- _Work item_:
Copy each entry as it stands, leaving nothing out.

- _Excerpted data_:
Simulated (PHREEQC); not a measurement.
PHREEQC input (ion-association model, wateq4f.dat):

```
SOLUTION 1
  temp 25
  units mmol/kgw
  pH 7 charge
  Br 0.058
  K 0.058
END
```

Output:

- _Expected answer_:
Simulated (PHREEQC); not a measurement.
PHREEQC input (ion-association model, wateq4f.dat):

```
SOLUTION 1
  temp 25
  units mmol/kgw
  pH 7 charge
  Br 0.058
  K 0.058
END
```

Output:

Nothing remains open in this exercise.